Requirement — All lines from the opening of the data to the line containing "Task: How much" must be returned unchanged, and only those lines.

★ ★ ★ ★ ★

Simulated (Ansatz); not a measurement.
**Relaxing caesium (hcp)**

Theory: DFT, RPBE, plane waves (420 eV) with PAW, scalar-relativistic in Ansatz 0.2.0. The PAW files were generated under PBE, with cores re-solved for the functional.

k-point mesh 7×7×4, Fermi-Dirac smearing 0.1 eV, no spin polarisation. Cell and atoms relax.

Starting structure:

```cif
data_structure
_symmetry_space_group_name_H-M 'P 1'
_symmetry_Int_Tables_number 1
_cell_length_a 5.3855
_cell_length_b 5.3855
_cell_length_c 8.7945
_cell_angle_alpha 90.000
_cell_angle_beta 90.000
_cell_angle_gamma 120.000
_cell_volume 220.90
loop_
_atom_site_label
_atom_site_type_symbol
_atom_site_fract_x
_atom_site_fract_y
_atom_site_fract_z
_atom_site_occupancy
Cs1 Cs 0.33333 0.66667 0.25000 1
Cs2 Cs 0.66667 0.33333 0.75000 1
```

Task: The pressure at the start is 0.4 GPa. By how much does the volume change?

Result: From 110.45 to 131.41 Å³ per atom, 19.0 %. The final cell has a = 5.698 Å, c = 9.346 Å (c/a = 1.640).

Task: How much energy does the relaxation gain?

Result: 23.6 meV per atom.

★ ★ ★ ★ ★

Exercise response —
Simulated (Ansatz); not a measurement.
**Relaxing caesium (hcp)**

Theory: DFT, RPBE, plane waves (420 eV) with PAW, scalar-relativistic in Ansatz 0.2.0. The PAW files were generated under PBE, with cores re-solved for the functional.

k-point mesh 7×7×4, Fermi-Dirac smearing 0.1 eV, no spin polarisation. Cell and atoms relax.

Starting structure:

```cif
data_structure
_symmetry_space_group_name_H-M 'P 1'
_symmetry_Int_Tables_number 1
_cell_length_a 5.3855
_cell_length_b 5.3855
_cell_length_c 8.7945
_cell_angle_alpha 90.000
_cell_angle_beta 90.000
_cell_angle_gamma 120.000
_cell_volume 220.90
loop_
_atom_site_label
_atom_site_type_symbol
_atom_site_fract_x
_atom_site_fract_y
_atom_site_fract_z
_atom_site_occupancy
Cs1 Cs 0.33333 0.66667 0.25000 1
Cs2 Cs 0.66667 0.33333 0.75000 1
```

Task: The pressure at the start is 0.4 GPa. By how much does the volume change?

Result: From 110.45 to 131.41 Å³ per atom, 19.0 %. The final cell has a = 5.698 Å, c = 9.346 Å (c/a = 1.640).

Task: How much energy does the relaxation gain?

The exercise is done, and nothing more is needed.